┌──
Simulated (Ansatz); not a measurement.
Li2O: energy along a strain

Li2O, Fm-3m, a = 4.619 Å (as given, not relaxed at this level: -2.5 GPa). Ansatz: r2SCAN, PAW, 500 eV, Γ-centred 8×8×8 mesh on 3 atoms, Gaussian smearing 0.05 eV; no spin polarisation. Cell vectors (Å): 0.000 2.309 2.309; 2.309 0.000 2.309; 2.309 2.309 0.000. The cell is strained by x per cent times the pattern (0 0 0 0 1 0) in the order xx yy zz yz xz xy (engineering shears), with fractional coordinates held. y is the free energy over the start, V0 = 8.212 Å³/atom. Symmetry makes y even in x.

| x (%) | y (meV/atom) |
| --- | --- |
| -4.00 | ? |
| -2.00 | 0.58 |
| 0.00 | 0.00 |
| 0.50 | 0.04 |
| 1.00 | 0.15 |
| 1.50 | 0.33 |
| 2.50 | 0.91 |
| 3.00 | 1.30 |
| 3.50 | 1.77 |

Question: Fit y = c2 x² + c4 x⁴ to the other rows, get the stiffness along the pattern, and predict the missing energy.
└──

Please reproduce exactly the lines from the first one of the records above through the line containing "3.50 | 1.77 |", both included, and nothing else.

Simulated (Ansatz); not a measurement.
Li2O: energy along a strain

Li2O, Fm-3m, a = 4.619 Å (as given, not relaxed at this level: -2.5 GPa). Ansatz: r2SCAN, PAW, 500 eV, Γ-centred 8×8×8 mesh on 3 atoms, Gaussian smearing 0.05 eV; no spin polarisation. Cell vectors (Å): 0.000 2.309 2.309; 2.309 0.000 2.309; 2.309 2.309 0.000. The cell is strained by x per cent times the pattern (0 0 0 0 1 0) in the order xx yy zz yz xz xy (engineering shears), with fractional coordinates held. y is the free energy over the start, V0 = 8.212 Å³/atom. Symmetry makes y even in x.

| x (%) | y (meV/atom) |
| --- | --- |
| -4.00 | ? |
| -2.00 | 0.58 |
| 0.00 | 0.00 |
| 0.50 | 0.04 |
| 1.00 | 0.15 |
| 1.50 | 0.33 |
| 2.50 | 0.91 |
| 3.00 | 1.30 |
| 3.50 | 1.77 |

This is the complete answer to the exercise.